→ ACTIVITY
Set down exactly the lines of the listing below, please, beginning with the first and ending with the line that holds "- Functional: PBE".

╭─ PROVIDED RECORDS

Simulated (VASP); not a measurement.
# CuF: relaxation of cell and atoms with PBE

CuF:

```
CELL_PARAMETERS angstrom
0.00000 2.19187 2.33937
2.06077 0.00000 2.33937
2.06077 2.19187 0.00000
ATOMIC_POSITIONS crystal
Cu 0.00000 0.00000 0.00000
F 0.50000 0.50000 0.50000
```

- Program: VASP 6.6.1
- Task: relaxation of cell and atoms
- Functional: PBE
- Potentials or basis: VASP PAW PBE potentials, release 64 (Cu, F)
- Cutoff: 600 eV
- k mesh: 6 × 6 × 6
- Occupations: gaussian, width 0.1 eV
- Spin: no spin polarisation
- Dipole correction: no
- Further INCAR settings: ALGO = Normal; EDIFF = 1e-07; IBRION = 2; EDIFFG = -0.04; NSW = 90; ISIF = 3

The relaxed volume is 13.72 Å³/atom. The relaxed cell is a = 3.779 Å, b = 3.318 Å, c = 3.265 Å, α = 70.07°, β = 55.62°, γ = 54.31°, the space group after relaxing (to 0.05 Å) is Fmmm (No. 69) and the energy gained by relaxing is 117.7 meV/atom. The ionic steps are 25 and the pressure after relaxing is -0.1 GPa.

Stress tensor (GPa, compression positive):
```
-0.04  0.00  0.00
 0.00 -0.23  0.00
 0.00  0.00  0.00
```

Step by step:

╰─

→ REPLY
Simulated (VASP); not a measurement.
# CuF: relaxation of cell and atoms with PBE

CuF:

```
CELL_PARAMETERS angstrom
0.00000 2.19187 2.33937
2.06077 0.00000 2.33937
2.06077 2.19187 0.00000
ATOMIC_POSITIONS crystal
Cu 0.00000 0.00000 0.00000
F 0.50000 0.50000 0.50000
```

- Program: VASP 6.6.1
- Task: relaxation of cell and atoms
- Functional: PBE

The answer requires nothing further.